————

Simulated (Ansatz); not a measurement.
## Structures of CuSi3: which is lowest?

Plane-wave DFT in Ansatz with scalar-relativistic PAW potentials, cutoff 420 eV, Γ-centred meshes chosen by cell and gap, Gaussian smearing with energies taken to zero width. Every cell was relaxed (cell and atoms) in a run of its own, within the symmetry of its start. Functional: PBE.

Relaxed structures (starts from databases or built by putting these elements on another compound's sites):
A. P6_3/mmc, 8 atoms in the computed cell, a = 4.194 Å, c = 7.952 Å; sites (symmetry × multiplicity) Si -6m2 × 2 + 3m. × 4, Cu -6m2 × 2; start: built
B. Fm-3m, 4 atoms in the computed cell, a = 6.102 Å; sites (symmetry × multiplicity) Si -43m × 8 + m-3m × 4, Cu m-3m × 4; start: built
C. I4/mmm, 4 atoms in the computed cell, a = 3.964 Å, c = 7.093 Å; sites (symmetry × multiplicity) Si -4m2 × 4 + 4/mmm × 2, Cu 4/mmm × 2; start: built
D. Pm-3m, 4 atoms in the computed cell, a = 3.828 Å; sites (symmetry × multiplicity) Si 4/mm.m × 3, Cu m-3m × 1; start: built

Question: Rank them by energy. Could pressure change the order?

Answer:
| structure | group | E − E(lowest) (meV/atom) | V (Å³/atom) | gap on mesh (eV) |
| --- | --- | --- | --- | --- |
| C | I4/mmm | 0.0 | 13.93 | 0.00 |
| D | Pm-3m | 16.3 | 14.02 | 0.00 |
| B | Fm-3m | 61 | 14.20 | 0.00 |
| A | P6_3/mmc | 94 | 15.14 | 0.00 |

————

**REQUIRED ACTION**.
The material must be duplicated in full, with each line kept exact.

**ANSWER SPACE**.
Simulated (Ansatz); not a measurement.
## Structures of CuSi3: which is lowest?

Plane-wave DFT in Ansatz with scalar-relativistic PAW potentials, cutoff 420 eV, Γ-centred meshes chosen by cell and gap, Gaussian smearing with energies taken to zero width. Every cell was relaxed (cell and atoms) in a run of its own, within the symmetry of its start. Functional: PBE.

Relaxed structures (starts from databases or built by putting these elements on another compound's sites):
A. P6_3/mmc, 8 atoms in the computed cell, a = 4.194 Å, c = 7.952 Å; sites (symmetry × multiplicity) Si -6m2 × 2 + 3m. × 4, Cu -6m2 × 2; start: built
B. Fm-3m, 4 atoms in the computed cell, a = 6.102 Å; sites (symmetry × multiplicity) Si -43m × 8 + m-3m × 4, Cu m-3m × 4; start: built
C. I4/mmm, 4 atoms in the computed cell, a = 3.964 Å, c = 7.093 Å; sites (symmetry × multiplicity) Si -4m2 × 4 + 4/mmm × 2, Cu 4/mmm × 2; start: built
D. Pm-3m, 4 atoms in the computed cell, a = 3.828 Å; sites (symmetry × multiplicity) Si 4/mm.m × 3, Cu m-3m × 1; start: built

Question: Rank them by energy. Could pressure change the order?

Answer:
| structure | group | E − E(lowest) (meV/atom) | V (Å³/atom) | gap on mesh (eV) |
| --- | --- | --- | --- | --- |
| C | I4/mmm | 0.0 | 13.93 | 0.00 |
| D | Pm-3m | 16.3 | 14.02 | 0.00 |
| B | Fm-3m | 61 | 14.20 | 0.00 |
| A | P6_3/mmc | 94 | 15.14 | 0.00 |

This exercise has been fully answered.